#### Activity:
Make an exact copy of all the entries shown below.

-*-
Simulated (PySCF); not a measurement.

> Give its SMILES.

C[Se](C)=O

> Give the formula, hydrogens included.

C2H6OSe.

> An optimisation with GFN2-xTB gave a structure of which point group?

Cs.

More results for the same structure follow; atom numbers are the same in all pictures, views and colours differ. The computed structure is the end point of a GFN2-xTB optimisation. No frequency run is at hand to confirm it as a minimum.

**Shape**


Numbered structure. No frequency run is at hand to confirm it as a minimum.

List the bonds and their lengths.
-*-

#### Result:
Simulated (PySCF); not a measurement.

> Give its SMILES.

C[Se](C)=O

> Give the formula, hydrogens included.

C2H6OSe.

> An optimisation with GFN2-xTB gave a structure of which point group?

Cs.

More results for the same structure follow; atom numbers are the same in all pictures, views and colours differ. The computed structure is the end point of a GFN2-xTB optimisation. No frequency run is at hand to confirm it as a minimum.

**Shape**


Numbered structure. No frequency run is at hand to confirm it as a minimum.

List the bonds and their lengths.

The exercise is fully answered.